◆ **DATASET EXTRACT**:
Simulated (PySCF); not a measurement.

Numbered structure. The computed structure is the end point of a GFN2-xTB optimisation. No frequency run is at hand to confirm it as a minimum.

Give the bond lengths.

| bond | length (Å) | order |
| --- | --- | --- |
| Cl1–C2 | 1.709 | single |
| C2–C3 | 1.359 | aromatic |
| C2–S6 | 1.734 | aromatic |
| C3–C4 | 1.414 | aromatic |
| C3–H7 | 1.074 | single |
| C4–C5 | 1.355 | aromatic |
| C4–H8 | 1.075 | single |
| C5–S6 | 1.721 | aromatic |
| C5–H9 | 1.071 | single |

◆ **REQUIREMENT**: The range runs from the line with "Numbered structure. The" up to and including the line with "1.721 | aromatic |" in the listing above; please write out exactly those lines and nothing more.

◆ **REPLY**:
Numbered structure. The computed structure is the end point of a GFN2-xTB optimisation. No frequency run is at hand to confirm it as a minimum.

Give the bond lengths.

| bond | length (Å) | order |
| --- | --- | --- |
| Cl1–C2 | 1.709 | single |
| C2–C3 | 1.359 | aromatic |
| C2–S6 | 1.734 | aromatic |
| C3–C4 | 1.414 | aromatic |
| C3–H7 | 1.074 | single |
| C4–C5 | 1.355 | aromatic |
| C4–H8 | 1.075 | single |
| C5–S6 | 1.721 | aromatic |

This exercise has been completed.